# # # # #

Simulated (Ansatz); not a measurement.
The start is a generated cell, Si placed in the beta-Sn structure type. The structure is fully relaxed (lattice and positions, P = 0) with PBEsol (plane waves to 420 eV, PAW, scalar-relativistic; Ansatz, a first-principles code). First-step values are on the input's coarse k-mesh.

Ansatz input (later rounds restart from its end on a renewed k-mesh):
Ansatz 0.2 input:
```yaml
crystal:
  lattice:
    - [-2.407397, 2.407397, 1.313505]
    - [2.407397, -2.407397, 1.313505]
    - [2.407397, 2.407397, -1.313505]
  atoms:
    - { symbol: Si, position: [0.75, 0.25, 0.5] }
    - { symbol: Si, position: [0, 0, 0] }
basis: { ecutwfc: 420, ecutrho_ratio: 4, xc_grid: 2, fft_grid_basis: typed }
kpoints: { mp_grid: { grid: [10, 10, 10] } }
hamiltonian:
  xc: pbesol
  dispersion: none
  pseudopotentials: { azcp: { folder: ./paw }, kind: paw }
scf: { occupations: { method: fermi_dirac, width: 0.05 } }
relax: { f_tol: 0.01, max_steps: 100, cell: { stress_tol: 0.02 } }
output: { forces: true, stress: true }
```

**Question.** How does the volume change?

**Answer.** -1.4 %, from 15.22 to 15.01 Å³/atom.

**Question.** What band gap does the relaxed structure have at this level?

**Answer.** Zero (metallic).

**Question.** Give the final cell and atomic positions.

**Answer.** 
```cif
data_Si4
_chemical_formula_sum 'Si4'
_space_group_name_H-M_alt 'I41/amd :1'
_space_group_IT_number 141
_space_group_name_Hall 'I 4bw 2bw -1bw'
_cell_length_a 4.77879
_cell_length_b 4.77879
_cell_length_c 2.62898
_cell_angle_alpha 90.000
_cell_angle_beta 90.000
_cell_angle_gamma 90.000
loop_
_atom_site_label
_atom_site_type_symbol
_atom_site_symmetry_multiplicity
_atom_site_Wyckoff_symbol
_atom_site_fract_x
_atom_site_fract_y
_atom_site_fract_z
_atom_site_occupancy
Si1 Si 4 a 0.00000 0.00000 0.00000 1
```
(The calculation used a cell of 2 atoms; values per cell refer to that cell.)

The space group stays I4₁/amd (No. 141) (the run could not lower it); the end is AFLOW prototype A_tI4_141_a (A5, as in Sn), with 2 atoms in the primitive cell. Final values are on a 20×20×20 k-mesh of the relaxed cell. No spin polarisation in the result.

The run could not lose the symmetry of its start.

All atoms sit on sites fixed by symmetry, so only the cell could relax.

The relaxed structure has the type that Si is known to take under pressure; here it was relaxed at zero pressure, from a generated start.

# # # # #

(Exercise)
Above are some lines. Repeat exactly, and only, those from the line that has "(The calculation used" through the line that has "All atoms sit".

(Answer area)
(The calculation used a cell of 2 atoms; values per cell refer to that cell.)

The space group stays I4₁/amd (No. 141) (the run could not lower it); the end is AFLOW prototype A_tI4_141_a (A5, as in Sn), with 2 atoms in the primitive cell. Final values are on a 20×20×20 k-mesh of the relaxed cell. No spin polarisation in the result.

The run could not lose the symmetry of its start.

All atoms sit on sites fixed by symmetry, so only the cell could relax.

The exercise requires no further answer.